- _Material provided_
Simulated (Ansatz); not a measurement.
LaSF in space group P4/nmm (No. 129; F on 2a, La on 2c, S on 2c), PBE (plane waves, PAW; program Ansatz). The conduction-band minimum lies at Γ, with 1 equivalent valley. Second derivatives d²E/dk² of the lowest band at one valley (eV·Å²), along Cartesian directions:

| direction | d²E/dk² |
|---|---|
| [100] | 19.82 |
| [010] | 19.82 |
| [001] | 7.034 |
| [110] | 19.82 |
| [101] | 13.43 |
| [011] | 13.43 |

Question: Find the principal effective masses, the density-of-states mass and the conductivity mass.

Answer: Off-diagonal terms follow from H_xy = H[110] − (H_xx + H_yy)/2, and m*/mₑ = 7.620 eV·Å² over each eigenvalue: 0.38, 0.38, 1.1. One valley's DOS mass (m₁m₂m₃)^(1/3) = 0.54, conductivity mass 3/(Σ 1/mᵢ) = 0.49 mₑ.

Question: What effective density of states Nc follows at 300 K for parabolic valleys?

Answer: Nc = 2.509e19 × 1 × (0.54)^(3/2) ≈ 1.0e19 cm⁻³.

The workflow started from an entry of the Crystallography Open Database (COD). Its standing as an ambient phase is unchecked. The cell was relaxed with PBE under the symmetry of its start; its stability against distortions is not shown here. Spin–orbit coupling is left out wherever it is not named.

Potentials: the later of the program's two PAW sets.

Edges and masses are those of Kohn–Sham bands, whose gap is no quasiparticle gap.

- _Required action_
Please give again only the lines from the start of the material through the line holding "[010] | 19.82 |", exactly as they are written.

- _Task answer_
Simulated (Ansatz); not a measurement.
LaSF in space group P4/nmm (No. 129; F on 2a, La on 2c, S on 2c), PBE (plane waves, PAW; program Ansatz). The conduction-band minimum lies at Γ, with 1 equivalent valley. Second derivatives d²E/dk² of the lowest band at one valley (eV·Å²), along Cartesian directions:

| direction | d²E/dk² |
|---|---|
| [100] | 19.82 |
| [010] | 19.82 |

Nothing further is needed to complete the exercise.